◆ Task item: Should any entry seem unclear, still set it down exactly as given, along with all the others.

+++++

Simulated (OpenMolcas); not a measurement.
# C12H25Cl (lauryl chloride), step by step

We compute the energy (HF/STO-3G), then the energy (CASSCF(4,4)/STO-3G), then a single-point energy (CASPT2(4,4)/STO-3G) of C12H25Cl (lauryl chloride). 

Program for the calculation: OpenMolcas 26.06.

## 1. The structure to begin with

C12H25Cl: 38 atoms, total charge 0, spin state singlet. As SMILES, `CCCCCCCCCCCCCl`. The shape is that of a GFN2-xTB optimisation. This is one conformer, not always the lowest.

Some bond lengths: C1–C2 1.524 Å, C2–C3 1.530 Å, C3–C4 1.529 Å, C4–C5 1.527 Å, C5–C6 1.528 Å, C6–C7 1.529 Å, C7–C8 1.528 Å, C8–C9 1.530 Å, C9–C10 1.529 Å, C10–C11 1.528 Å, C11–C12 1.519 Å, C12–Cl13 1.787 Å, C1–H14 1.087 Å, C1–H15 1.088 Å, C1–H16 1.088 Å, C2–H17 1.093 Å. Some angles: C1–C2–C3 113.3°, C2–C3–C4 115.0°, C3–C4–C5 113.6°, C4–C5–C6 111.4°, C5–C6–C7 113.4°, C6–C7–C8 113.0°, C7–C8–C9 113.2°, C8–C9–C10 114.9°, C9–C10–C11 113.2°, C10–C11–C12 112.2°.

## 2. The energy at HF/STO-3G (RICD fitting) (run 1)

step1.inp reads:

+++++

◆ Exercise response:
Simulated (OpenMolcas); not a measurement.
# C12H25Cl (lauryl chloride), step by step

We compute the energy (HF/STO-3G), then the energy (CASSCF(4,4)/STO-3G), then a single-point energy (CASPT2(4,4)/STO-3G) of C12H25Cl (lauryl chloride). 

Program for the calculation: OpenMolcas 26.06.

## 1. The structure to begin with

C12H25Cl: 38 atoms, total charge 0, spin state singlet. As SMILES, `CCCCCCCCCCCCCl`. The shape is that of a GFN2-xTB optimisation. This is one conformer, not always the lowest.

Some bond lengths: C1–C2 1.524 Å, C2–C3 1.530 Å, C3–C4 1.529 Å, C4–C5 1.527 Å, C5–C6 1.528 Å, C6–C7 1.529 Å, C7–C8 1.528 Å, C8–C9 1.530 Å, C9–C10 1.529 Å, C10–C11 1.528 Å, C11–C12 1.519 Å, C12–Cl13 1.787 Å, C1–H14 1.087 Å, C1–H15 1.088 Å, C1–H16 1.088 Å, C2–H17 1.093 Å. Some angles: C1–C2–C3 113.3°, C2–C3–C4 115.0°, C3–C4–C5 113.6°, C4–C5–C6 111.4°, C5–C6–C7 113.4°, C6–C7–C8 113.0°, C7–C8–C9 113.2°, C8–C9–C10 114.9°, C9–C10–C11 113.2°, C10–C11–C12 112.2°.

## 2. The energy at HF/STO-3G (RICD fitting) (run 1)

step1.inp reads:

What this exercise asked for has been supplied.